▶ _BRIEF_
Please retype the material beneath this task exactly, starting with its first line and finishing with the line containing "An isothermal, constant-pressure".

-------- EXTRACTED DATA

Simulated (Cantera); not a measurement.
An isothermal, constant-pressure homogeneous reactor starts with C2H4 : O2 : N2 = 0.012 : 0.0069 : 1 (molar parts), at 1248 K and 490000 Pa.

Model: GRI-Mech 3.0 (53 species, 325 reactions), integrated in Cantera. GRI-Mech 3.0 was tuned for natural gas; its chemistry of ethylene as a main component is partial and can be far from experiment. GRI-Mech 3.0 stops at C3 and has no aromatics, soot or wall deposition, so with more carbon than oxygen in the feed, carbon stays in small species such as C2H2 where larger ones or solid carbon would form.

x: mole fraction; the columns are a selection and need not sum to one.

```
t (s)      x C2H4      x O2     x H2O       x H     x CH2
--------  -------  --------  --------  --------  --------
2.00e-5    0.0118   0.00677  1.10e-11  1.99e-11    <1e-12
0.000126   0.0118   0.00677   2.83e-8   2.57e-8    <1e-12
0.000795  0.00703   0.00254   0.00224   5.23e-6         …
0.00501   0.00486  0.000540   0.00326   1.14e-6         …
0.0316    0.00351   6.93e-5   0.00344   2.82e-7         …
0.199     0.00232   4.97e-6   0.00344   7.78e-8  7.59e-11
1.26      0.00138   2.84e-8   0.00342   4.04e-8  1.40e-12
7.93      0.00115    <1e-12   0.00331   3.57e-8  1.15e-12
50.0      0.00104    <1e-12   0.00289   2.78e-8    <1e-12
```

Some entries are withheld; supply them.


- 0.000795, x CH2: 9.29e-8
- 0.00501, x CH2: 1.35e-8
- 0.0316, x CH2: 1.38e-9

----------------

▶ _EXERCISE OUTPUT_
Simulated (Cantera); not a measurement.
An isothermal, constant-pressure homogeneous reactor starts with C2H4 : O2 : N2 = 0.012 : 0.0069 : 1 (molar parts), at 1248 K and 490000 Pa.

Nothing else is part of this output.